## [ACTION ITEM]
Lines from the first one down to the one containing "Cost on a shared" in the data below are the only ones needed; please return them exactly, both ends included.

[Opening SOURCE INFORMATION section]
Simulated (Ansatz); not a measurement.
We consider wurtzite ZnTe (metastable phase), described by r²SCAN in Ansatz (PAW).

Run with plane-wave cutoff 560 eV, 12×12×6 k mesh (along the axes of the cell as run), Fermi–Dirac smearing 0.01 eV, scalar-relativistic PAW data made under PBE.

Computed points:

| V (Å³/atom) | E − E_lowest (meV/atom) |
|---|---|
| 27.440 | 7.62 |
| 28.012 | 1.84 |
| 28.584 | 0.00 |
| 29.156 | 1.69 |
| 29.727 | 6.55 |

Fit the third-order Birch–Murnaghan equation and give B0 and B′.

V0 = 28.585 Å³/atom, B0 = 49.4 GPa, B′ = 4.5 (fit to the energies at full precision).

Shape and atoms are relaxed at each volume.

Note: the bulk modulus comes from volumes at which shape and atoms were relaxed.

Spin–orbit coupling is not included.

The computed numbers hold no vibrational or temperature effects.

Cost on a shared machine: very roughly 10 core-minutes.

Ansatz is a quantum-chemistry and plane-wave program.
[Closing SOURCE INFORMATION section]

## [RESPONSE]
Simulated (Ansatz); not a measurement.
We consider wurtzite ZnTe (metastable phase), described by r²SCAN in Ansatz (PAW).

Run with plane-wave cutoff 560 eV, 12×12×6 k mesh (along the axes of the cell as run), Fermi–Dirac smearing 0.01 eV, scalar-relativistic PAW data made under PBE.

Computed points:

| V (Å³/atom) | E − E_lowest (meV/atom) |
|---|---|
| 27.440 | 7.62 |
| 28.012 | 1.84 |
| 28.584 | 0.00 |
| 29.156 | 1.69 |
| 29.727 | 6.55 |

Fit the third-order Birch–Murnaghan equation and give B0 and B′.

V0 = 28.585 Å³/atom, B0 = 49.4 GPa, B′ = 4.5 (fit to the energies at full precision).

Shape and atoms are relaxed at each volume.

Note: the bulk modulus comes from volumes at which shape and atoms were relaxed.

Spin–orbit coupling is not included.

The computed numbers hold no vibrational or temperature effects.

Cost on a shared machine: very roughly 10 core-minutes.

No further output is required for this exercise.